■ **Data extracts**:
<<<<

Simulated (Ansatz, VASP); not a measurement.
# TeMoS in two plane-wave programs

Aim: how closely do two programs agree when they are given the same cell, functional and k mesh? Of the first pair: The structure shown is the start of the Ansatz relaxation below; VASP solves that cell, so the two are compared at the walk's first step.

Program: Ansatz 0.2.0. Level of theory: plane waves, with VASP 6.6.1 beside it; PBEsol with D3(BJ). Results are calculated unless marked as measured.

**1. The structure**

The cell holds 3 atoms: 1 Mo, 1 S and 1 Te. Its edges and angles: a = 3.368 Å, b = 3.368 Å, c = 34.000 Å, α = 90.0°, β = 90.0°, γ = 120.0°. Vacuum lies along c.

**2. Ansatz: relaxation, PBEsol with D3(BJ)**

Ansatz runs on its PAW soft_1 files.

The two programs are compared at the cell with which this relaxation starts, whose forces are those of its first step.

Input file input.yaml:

>>>>

■ **Action item**: Could you return, word for word, only the lines running from the first line of the material above to the line that contains "# TeMoS in two plane-wave programs", inclusive?

■ **Exercise solution**:
Simulated (Ansatz, VASP); not a measurement.
# TeMoS in two plane-wave programs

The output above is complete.